WORK REQUEST - For this exercise, please reproduce the records below word for word, from the first line through the line with "All numbers are".

▼

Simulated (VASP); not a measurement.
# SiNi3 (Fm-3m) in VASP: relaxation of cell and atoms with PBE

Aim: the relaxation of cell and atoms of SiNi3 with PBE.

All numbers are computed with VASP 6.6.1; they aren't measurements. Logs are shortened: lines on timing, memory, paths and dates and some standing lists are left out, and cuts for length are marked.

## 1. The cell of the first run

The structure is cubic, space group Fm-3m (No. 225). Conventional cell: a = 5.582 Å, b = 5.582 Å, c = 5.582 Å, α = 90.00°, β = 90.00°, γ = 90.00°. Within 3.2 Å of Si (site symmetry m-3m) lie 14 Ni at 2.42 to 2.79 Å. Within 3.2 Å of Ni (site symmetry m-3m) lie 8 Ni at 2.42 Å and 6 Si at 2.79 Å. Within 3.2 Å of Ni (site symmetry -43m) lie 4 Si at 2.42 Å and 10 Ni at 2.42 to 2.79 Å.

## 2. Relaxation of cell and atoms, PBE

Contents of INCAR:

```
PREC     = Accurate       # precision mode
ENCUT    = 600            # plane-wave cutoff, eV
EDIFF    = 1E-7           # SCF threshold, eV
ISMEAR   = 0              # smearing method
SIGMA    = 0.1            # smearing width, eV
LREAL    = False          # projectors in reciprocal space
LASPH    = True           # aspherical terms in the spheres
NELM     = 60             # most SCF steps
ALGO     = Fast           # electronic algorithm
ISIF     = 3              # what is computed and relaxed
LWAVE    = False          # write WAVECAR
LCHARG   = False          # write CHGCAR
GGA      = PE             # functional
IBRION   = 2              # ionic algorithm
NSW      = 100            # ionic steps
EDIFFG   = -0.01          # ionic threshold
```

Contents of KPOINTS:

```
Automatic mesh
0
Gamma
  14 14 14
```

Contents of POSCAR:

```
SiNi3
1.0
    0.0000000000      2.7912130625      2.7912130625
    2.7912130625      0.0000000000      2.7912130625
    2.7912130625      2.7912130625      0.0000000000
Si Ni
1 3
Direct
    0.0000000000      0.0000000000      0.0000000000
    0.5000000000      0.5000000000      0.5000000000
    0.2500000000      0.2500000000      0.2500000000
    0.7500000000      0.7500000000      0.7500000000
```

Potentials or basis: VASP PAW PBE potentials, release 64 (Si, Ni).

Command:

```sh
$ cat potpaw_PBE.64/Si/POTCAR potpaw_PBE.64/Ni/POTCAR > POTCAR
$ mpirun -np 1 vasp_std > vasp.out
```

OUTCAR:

▲

REPLY -
Simulated (VASP); not a measurement.
# SiNi3 (Fm-3m) in VASP: relaxation of cell and atoms with PBE

Aim: the relaxation of cell and atoms of SiNi3 with PBE.

All numbers are computed with VASP 6.6.1; they aren't measurements. Logs are shortened: lines on timing, memory, paths and dates and some standing lists are left out, and cuts for length are marked.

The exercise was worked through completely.